GIVEN ENTRIES >>
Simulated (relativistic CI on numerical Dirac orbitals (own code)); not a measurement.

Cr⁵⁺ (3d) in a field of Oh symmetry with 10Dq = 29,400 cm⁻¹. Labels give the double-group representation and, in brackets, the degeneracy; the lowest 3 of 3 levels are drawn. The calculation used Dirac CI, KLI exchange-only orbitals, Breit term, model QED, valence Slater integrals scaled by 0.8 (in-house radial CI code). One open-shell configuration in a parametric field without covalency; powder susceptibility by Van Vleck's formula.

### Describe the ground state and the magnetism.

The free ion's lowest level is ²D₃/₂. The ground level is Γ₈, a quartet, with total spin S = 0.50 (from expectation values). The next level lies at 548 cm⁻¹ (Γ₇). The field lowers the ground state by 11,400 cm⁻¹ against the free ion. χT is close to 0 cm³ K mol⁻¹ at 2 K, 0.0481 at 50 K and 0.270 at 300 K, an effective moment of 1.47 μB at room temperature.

TASK ITEM >> Your answer must consist only of the lines from the start of the records above through the line with "### Describe the", each retyped exactly.

YOUR SOLUTION >>
Simulated (relativistic CI on numerical Dirac orbitals (own code)); not a measurement.

Cr⁵⁺ (3d) in a field of Oh symmetry with 10Dq = 29,400 cm⁻¹. Labels give the double-group representation and, in brackets, the degeneracy; the lowest 3 of 3 levels are drawn. The calculation used Dirac CI, KLI exchange-only orbitals, Breit term, model QED, valence Slater integrals scaled by 0.8 (in-house radial CI code). One open-shell configuration in a parametric field without covalency; powder susceptibility by Van Vleck's formula.

### Describe the ground state and the magnetism.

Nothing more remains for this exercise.